--

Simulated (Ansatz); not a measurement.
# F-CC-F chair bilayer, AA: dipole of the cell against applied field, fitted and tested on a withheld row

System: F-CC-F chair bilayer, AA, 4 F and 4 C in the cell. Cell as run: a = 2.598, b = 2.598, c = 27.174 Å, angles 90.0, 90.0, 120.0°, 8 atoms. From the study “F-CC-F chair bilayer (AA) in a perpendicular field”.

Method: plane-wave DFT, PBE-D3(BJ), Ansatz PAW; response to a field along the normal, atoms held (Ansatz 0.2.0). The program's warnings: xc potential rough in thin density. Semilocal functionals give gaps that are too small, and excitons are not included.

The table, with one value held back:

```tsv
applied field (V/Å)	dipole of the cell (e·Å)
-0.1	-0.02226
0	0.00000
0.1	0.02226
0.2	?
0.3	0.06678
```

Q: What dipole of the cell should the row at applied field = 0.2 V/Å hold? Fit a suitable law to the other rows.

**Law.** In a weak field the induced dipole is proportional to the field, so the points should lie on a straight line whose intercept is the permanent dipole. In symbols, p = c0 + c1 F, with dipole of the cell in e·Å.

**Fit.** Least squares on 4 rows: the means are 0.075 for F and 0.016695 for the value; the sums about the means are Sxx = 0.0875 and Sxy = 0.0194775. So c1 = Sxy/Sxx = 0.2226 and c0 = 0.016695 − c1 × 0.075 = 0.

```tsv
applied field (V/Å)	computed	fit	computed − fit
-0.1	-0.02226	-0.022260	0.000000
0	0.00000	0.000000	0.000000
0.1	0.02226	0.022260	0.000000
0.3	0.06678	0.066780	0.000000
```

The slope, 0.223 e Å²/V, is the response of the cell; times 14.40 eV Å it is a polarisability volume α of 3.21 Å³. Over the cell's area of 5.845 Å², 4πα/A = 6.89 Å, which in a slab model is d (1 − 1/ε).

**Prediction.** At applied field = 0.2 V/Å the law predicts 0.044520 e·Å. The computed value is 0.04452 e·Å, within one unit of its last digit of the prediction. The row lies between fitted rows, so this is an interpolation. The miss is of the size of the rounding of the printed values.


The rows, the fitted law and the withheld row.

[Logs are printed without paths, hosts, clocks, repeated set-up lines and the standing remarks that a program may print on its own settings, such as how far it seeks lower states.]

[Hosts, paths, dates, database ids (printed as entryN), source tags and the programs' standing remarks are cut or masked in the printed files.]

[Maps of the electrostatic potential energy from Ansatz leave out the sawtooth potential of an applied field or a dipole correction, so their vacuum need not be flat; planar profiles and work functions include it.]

--

[Work task]: In the records above, find the line containing "# F-CC-F chair" and restate word for word every line from the first through that one.

[Solution]:
Simulated (Ansatz); not a measurement.
# F-CC-F chair bilayer, AA: dipole of the cell against applied field, fitted and tested on a withheld row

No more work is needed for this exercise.